### Raw data
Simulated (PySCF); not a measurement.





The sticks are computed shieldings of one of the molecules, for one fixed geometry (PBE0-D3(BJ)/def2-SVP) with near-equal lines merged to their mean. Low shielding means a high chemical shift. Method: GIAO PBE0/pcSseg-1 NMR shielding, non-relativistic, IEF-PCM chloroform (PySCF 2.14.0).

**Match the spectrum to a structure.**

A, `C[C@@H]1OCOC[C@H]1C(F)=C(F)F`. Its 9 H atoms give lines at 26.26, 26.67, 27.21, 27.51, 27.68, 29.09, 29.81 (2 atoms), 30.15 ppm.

### Required action
Retype the records above exactly as they appear.

### Expected answer
Simulated (PySCF); not a measurement.





The sticks are computed shieldings of one of the molecules, for one fixed geometry (PBE0-D3(BJ)/def2-SVP) with near-equal lines merged to their mean. Low shielding means a high chemical shift. Method: GIAO PBE0/pcSseg-1 NMR shielding, non-relativistic, IEF-PCM chloroform (PySCF 2.14.0).

**Match the spectrum to a structure.**

A, `C[C@@H]1OCOC[C@H]1C(F)=C(F)F`. Its 9 H atoms give lines at 26.26, 26.67, 27.21, 27.51, 27.68, 29.09, 29.81 (2 atoms), 30.15 ppm.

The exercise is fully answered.